.....

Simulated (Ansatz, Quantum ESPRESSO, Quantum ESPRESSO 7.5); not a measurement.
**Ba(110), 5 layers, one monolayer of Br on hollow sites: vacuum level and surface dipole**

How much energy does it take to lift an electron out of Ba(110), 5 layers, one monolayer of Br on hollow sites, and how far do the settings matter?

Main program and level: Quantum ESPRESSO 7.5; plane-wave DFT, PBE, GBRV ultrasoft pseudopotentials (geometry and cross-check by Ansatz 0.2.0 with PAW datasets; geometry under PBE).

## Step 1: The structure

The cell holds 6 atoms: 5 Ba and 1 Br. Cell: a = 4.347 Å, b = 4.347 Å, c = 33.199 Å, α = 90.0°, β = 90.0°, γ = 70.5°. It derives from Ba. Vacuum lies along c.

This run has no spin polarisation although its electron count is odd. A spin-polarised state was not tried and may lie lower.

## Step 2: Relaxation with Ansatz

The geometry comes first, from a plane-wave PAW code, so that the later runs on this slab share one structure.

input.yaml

.....

> [Assignment] Copy, please, exactly the lines that start at the first line of the data and end at the line containing "How much energy", both kept and no others.

> [Problem solution]
Simulated (Ansatz, Quantum ESPRESSO, Quantum ESPRESSO 7.5); not a measurement.
**Ba(110), 5 layers, one monolayer of Br on hollow sites: vacuum level and surface dipole**

How much energy does it take to lift an electron out of Ba(110), 5 layers, one monolayer of Br on hollow sites, and how far do the settings matter?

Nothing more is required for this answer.